**Exercise**
Reproduce only what lies between the first line of the material below and the line containing "This step: PBE;", with both of those lines included and every line kept exact.

START Provided records

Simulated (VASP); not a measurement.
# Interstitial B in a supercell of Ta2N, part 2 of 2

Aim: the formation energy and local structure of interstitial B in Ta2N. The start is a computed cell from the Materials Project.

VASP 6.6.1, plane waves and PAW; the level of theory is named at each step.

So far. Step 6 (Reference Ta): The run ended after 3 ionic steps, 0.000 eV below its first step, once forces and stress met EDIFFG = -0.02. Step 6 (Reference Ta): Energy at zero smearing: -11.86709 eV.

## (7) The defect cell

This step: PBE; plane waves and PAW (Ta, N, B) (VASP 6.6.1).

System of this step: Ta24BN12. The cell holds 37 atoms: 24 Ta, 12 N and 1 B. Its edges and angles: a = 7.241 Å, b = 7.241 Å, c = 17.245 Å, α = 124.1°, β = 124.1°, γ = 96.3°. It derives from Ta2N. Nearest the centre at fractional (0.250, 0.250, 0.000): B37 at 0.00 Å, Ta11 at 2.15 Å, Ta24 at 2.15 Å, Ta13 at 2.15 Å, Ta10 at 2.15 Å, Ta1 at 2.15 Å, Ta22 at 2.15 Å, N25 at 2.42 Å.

END Provided records

**Written reply**
Simulated (VASP); not a measurement.
# Interstitial B in a supercell of Ta2N, part 2 of 2

Aim: the formation energy and local structure of interstitial B in Ta2N. The start is a computed cell from the Materials Project.

VASP 6.6.1, plane waves and PAW; the level of theory is named at each step.

So far. Step 6 (Reference Ta): The run ended after 3 ionic steps, 0.000 eV below its first step, once forces and stress met EDIFFG = -0.02. Step 6 (Reference Ta): Energy at zero smearing: -11.86709 eV.

## (7) The defect cell

This step: PBE; plane waves and PAW (Ta, N, B) (VASP 6.6.1).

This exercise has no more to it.